■ Extracted entries ■
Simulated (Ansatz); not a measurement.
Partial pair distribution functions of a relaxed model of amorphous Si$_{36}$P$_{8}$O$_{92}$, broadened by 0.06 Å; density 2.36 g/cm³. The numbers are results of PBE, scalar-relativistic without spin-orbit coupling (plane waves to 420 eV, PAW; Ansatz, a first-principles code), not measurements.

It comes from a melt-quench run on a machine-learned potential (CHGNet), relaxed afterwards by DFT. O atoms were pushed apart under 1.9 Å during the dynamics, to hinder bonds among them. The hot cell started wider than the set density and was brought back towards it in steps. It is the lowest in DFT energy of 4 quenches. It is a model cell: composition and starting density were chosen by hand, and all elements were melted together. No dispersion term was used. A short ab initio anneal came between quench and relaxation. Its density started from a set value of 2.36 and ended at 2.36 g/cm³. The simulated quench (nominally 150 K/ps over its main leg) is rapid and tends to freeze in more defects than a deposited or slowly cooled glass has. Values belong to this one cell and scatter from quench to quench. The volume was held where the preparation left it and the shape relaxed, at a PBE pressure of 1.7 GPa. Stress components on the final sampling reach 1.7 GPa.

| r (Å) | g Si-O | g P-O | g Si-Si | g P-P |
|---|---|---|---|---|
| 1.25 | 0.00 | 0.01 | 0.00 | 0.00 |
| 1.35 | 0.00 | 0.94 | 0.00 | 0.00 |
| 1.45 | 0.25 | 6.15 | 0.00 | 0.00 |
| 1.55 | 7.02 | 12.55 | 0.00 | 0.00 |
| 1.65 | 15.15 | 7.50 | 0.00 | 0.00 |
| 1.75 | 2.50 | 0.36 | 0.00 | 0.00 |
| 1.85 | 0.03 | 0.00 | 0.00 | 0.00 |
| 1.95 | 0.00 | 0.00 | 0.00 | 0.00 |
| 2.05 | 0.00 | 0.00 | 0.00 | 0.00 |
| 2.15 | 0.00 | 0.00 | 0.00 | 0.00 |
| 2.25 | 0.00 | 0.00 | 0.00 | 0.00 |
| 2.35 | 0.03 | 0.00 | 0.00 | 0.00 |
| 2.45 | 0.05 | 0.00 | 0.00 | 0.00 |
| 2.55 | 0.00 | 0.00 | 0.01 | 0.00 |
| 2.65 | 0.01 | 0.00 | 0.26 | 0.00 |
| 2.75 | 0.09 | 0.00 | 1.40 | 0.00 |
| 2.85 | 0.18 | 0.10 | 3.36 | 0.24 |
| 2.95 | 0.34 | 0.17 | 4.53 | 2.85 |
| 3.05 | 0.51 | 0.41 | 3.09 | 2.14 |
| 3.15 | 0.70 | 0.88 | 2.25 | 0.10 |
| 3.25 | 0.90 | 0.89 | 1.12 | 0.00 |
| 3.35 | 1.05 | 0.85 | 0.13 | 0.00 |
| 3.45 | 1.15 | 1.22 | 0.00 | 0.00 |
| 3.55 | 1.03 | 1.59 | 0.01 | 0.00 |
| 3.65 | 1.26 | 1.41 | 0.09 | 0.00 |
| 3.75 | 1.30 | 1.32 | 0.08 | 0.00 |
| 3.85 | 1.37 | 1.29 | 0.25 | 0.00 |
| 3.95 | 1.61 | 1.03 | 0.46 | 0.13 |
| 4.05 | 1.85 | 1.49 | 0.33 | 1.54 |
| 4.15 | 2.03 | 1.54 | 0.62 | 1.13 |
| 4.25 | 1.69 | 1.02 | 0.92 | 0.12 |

■ Work task ■
Start at the first line of the material. Reproduce every line exactly, ending with the line that holds "Partial pair distribution".

■ Your solution ■
Simulated (Ansatz); not a measurement.
Partial pair distribution functions of a relaxed model of amorphous Si$_{36}$P$_{8}$O$_{92}$, broadened by 0.06 Å; density 2.36 g/cm³. The numbers are results of PBE, scalar-relativistic without spin-orbit coupling (plane waves to 420 eV, PAW; Ansatz, a first-principles code), not measurements.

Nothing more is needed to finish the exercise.